▶ Required action: Nothing in the records may be left out or reworded; return them exactly.

▶ Given data:
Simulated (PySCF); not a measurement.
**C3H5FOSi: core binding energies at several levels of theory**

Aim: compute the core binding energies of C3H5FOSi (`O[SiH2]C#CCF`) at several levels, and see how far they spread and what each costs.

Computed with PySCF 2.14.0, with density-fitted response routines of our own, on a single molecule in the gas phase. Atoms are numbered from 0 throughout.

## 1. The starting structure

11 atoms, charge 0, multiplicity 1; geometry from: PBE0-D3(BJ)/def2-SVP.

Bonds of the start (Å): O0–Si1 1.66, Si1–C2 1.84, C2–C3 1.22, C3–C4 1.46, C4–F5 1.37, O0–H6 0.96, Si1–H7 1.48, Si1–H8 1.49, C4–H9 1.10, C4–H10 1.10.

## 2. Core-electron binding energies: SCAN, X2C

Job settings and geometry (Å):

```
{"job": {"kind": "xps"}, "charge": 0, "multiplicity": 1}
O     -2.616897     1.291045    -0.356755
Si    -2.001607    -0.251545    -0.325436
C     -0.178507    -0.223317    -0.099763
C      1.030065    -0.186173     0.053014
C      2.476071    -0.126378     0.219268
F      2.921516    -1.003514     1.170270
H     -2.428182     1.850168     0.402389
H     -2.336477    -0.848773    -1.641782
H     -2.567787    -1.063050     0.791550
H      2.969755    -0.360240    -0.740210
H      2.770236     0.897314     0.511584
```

▶ Worked solution:
Simulated (PySCF); not a measurement.
**C3H5FOSi: core binding energies at several levels of theory**

Aim: compute the core binding energies of C3H5FOSi (`O[SiH2]C#CCF`) at several levels, and see how far they spread and what each costs.

Computed with PySCF 2.14.0, with density-fitted response routines of our own, on a single molecule in the gas phase. Atoms are numbered from 0 throughout.

## 1. The starting structure

11 atoms, charge 0, multiplicity 1; geometry from: PBE0-D3(BJ)/def2-SVP.

Bonds of the start (Å): O0–Si1 1.66, Si1–C2 1.84, C2–C3 1.22, C3–C4 1.46, C4–F5 1.37, O0–H6 0.96, Si1–H7 1.48, Si1–H8 1.49, C4–H9 1.10, C4–H10 1.10.

## 2. Core-electron binding energies: SCAN, X2C

Job settings and geometry (Å):

```
{"job": {"kind": "xps"}, "charge": 0, "multiplicity": 1}
O     -2.616897     1.291045    -0.356755
Si    -2.001607    -0.251545    -0.325436
C     -0.178507    -0.223317    -0.099763
C      1.030065    -0.186173     0.053014
C      2.476071    -0.126378     0.219268
F      2.921516    -1.003514     1.170270
H     -2.428182     1.850168     0.402389
H     -2.336477    -0.848773    -1.641782
H     -2.567787    -1.063050     0.791550
H      2.969755    -0.360240    -0.740210
H      2.770236     0.897314     0.511584
```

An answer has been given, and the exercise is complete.